*Exercise*. Starting at the top of the entries below, print each line exactly until the line with "4 | 12.43 |" has been printed too.

*** Block opens ***
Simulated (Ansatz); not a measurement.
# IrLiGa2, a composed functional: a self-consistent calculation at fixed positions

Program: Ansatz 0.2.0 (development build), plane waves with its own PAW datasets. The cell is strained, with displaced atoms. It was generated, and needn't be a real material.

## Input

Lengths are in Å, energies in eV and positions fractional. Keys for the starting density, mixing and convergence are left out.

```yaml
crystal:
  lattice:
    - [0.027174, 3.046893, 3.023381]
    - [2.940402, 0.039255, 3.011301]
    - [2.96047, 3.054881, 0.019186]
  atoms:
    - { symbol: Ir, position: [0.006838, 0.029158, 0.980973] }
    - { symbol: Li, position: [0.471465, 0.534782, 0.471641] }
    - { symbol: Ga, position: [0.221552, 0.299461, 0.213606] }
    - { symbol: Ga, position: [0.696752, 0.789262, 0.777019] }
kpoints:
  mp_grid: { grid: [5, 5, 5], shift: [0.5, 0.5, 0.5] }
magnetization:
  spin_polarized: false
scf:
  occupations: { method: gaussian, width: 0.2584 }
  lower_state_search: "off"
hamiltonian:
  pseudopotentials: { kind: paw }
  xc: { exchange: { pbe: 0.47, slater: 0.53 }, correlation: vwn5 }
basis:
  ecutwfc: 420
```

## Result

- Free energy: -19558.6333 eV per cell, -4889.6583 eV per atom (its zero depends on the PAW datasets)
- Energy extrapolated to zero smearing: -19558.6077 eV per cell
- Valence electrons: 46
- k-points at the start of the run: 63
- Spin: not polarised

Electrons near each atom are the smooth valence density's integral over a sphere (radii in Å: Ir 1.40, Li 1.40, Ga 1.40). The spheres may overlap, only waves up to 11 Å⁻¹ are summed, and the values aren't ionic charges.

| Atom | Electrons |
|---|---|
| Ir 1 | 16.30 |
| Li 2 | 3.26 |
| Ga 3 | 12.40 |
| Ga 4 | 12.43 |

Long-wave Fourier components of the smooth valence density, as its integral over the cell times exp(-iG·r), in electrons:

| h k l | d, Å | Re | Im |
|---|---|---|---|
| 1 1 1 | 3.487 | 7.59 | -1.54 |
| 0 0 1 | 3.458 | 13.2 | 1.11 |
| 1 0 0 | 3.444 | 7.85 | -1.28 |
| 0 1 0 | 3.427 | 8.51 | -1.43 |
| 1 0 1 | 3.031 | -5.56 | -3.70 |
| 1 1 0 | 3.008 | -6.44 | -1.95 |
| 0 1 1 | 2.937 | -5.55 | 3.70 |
*** Block closes ***

*Expected answer*.
Simulated (Ansatz); not a measurement.
# IrLiGa2, a composed functional: a self-consistent calculation at fixed positions

Program: Ansatz 0.2.0 (development build), plane waves with its own PAW datasets. The cell is strained, with displaced atoms. It was generated, and needn't be a real material.

## Input

Lengths are in Å, energies in eV and positions fractional. Keys for the starting density, mixing and convergence are left out.

```yaml
crystal:
  lattice:
    - [0.027174, 3.046893, 3.023381]
    - [2.940402, 0.039255, 3.011301]
    - [2.96047, 3.054881, 0.019186]
  atoms:
    - { symbol: Ir, position: [0.006838, 0.029158, 0.980973] }
    - { symbol: Li, position: [0.471465, 0.534782, 0.471641] }
    - { symbol: Ga, position: [0.221552, 0.299461, 0.213606] }
    - { symbol: Ga, position: [0.696752, 0.789262, 0.777019] }
kpoints:
  mp_grid: { grid: [5, 5, 5], shift: [0.5, 0.5, 0.5] }
magnetization:
  spin_polarized: false
scf:
  occupations: { method: gaussian, width: 0.2584 }
  lower_state_search: "off"
hamiltonian:
  pseudopotentials: { kind: paw }
  xc: { exchange: { pbe: 0.47, slater: 0.53 }, correlation: vwn5 }
basis:
  ecutwfc: 420
```

## Result

- Free energy: -19558.6333 eV per cell, -4889.6583 eV per atom (its zero depends on the PAW datasets)
- Energy extrapolated to zero smearing: -19558.6077 eV per cell
- Valence electrons: 46
- k-points at the start of the run: 63
- Spin: not polarised

Electrons near each atom are the smooth valence density's integral over a sphere (radii in Å: Ir 1.40, Li 1.40, Ga 1.40). The spheres may overlap, only waves up to 11 Å⁻¹ are summed, and the values aren't ionic charges.

| Atom | Electrons |
|---|---|
| Ir 1 | 16.30 |
| Li 2 | 3.26 |
| Ga 3 | 12.40 |
| Ga 4 | 12.43 |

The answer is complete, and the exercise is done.